[ENTRIES SHOWN]:
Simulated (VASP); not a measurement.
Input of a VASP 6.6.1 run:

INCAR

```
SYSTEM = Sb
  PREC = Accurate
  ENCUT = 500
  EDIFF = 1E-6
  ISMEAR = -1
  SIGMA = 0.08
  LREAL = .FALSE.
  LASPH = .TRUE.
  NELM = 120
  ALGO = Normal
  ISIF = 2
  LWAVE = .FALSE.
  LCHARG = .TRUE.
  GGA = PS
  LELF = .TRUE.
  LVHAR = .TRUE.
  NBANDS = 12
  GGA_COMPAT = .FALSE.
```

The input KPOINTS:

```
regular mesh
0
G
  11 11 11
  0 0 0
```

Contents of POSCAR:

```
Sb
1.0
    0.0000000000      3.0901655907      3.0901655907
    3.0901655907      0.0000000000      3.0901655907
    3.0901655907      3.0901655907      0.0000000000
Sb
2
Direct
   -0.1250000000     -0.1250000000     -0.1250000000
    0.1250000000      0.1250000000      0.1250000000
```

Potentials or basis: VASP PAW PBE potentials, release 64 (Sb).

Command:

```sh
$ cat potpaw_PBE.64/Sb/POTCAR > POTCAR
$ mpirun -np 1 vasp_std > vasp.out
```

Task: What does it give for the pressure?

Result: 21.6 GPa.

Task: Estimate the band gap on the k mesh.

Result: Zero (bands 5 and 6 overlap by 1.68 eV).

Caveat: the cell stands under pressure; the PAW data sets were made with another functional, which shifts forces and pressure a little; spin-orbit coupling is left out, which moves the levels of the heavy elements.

[TASK ITEM]: Print only the lines from the top of the data above down to the line holding "Result: Zero (bands", inclusive.

[RESPONSE AREA]:
Simulated (VASP); not a measurement.
Input of a VASP 6.6.1 run:

INCAR

```
SYSTEM = Sb
  PREC = Accurate
  ENCUT = 500
  EDIFF = 1E-6
  ISMEAR = -1
  SIGMA = 0.08
  LREAL = .FALSE.
  LASPH = .TRUE.
  NELM = 120
  ALGO = Normal
  ISIF = 2
  LWAVE = .FALSE.
  LCHARG = .TRUE.
  GGA = PS
  LELF = .TRUE.
  LVHAR = .TRUE.
  NBANDS = 12
  GGA_COMPAT = .FALSE.
```

The input KPOINTS:

```
regular mesh
0
G
  11 11 11
  0 0 0
```

Contents of POSCAR:

```
Sb
1.0
    0.0000000000      3.0901655907      3.0901655907
    3.0901655907      0.0000000000      3.0901655907
    3.0901655907      3.0901655907      0.0000000000
Sb
2
Direct
   -0.1250000000     -0.1250000000     -0.1250000000
    0.1250000000      0.1250000000      0.1250000000
```

Potentials or basis: VASP PAW PBE potentials, release 64 (Sb).

Command:

```sh
$ cat potpaw_PBE.64/Sb/POTCAR > POTCAR
$ mpirun -np 1 vasp_std > vasp.out
```

Task: What does it give for the pressure?

Result: 21.6 GPa.

Task: Estimate the band gap on the k mesh.

Result: Zero (bands 5 and 6 overlap by 1.68 eV).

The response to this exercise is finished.